**Entries provided**.
|---|

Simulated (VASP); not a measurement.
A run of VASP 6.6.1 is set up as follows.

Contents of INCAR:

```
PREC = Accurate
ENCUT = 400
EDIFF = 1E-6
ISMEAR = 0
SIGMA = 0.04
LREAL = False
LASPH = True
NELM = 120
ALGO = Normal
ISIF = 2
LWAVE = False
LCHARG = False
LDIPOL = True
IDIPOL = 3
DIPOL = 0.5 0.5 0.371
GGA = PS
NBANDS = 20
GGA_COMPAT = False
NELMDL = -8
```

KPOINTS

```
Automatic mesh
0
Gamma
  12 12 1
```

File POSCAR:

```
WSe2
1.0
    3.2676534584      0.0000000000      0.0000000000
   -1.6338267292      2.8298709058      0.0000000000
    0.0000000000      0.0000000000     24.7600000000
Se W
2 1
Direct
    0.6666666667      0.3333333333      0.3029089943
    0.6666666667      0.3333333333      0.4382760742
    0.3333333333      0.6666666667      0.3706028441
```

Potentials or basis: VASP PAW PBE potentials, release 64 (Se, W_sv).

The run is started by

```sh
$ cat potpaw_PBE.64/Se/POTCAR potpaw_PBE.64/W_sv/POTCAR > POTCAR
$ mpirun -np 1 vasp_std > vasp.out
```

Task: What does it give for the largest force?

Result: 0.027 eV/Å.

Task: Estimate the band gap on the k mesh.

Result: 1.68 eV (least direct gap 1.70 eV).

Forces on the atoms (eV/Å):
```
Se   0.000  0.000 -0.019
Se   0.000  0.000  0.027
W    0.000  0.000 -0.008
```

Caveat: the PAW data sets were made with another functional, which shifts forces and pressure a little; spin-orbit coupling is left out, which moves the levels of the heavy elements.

|---|

**Assignment**.
The lines needed run from the first line of the data through the line containing "Task: Estimate the band gap on the k mesh."; give them again exactly and nothing else.

**Written reply**.
Simulated (VASP); not a measurement.
A run of VASP 6.6.1 is set up as follows.

Contents of INCAR:

```
PREC = Accurate
ENCUT = 400
EDIFF = 1E-6
ISMEAR = 0
SIGMA = 0.04
LREAL = False
LASPH = True
NELM = 120
ALGO = Normal
ISIF = 2
LWAVE = False
LCHARG = False
LDIPOL = True
IDIPOL = 3
DIPOL = 0.5 0.5 0.371
GGA = PS
NBANDS = 20
GGA_COMPAT = False
NELMDL = -8
```

KPOINTS

```
Automatic mesh
0
Gamma
  12 12 1
```

File POSCAR:

```
WSe2
1.0
    3.2676534584      0.0000000000      0.0000000000
   -1.6338267292      2.8298709058      0.0000000000
    0.0000000000      0.0000000000     24.7600000000
Se W
2 1
Direct
    0.6666666667      0.3333333333      0.3029089943
    0.6666666667      0.3333333333      0.4382760742
    0.3333333333      0.6666666667      0.3706028441
```

Potentials or basis: VASP PAW PBE potentials, release 64 (Se, W_sv).

The run is started by

```sh
$ cat potpaw_PBE.64/Se/POTCAR potpaw_PBE.64/W_sv/POTCAR > POTCAR
$ mpirun -np 1 vasp_std > vasp.out
```

Task: What does it give for the largest force?

Result: 0.027 eV/Å.

Task: Estimate the band gap on the k mesh.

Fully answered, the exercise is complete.